## Records provided
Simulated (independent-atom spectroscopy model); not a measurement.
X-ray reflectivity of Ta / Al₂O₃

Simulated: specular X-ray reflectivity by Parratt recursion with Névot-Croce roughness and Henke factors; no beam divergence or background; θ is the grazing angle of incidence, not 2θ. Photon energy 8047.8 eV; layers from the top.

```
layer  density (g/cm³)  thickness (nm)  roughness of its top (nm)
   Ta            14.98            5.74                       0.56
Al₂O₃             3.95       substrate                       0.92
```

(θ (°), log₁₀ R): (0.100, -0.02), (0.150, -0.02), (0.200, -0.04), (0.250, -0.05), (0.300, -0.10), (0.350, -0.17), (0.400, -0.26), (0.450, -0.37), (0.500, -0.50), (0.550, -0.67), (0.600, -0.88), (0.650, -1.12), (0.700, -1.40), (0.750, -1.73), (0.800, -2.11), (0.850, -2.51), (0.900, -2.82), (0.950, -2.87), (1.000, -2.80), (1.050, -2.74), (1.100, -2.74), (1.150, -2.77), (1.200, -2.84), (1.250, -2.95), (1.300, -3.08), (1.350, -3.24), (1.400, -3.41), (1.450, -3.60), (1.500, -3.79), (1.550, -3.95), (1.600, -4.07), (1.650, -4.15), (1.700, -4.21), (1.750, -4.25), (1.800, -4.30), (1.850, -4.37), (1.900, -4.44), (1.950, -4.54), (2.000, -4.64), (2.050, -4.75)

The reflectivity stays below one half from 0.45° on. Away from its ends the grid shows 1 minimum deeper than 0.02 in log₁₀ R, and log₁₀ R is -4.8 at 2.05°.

## Action item
Every line from the start of the listing through the line with "(θ (°), log₁₀" should be reproduced exactly, and no other line.

## Problem solution
Simulated (independent-atom spectroscopy model); not a measurement.
X-ray reflectivity of Ta / Al₂O₃

Simulated: specular X-ray reflectivity by Parratt recursion with Névot-Croce roughness and Henke factors; no beam divergence or background; θ is the grazing angle of incidence, not 2θ. Photon energy 8047.8 eV; layers from the top.

```
layer  density (g/cm³)  thickness (nm)  roughness of its top (nm)
   Ta            14.98            5.74                       0.56
Al₂O₃             3.95       substrate                       0.92
```

(θ (°), log₁₀ R): (0.100, -0.02), (0.150, -0.02), (0.200, -0.04), (0.250, -0.05), (0.300, -0.10), (0.350, -0.17), (0.400, -0.26), (0.450, -0.37), (0.500, -0.50), (0.550, -0.67), (0.600, -0.88), (0.650, -1.12), (0.700, -1.40), (0.750, -1.73), (0.800, -2.11), (0.850, -2.51), (0.900, -2.82), (0.950, -2.87), (1.000, -2.80), (1.050, -2.74), (1.100, -2.74), (1.150, -2.77), (1.200, -2.84), (1.250, -2.95), (1.300, -3.08), (1.350, -3.24), (1.400, -3.41), (1.450, -3.60), (1.500, -3.79), (1.550, -3.95), (1.600, -4.07), (1.650, -4.15), (1.700, -4.21), (1.750, -4.25), (1.800, -4.30), (1.850, -4.37), (1.900, -4.44), (1.950, -4.54), (2.000, -4.64), (2.050, -4.75)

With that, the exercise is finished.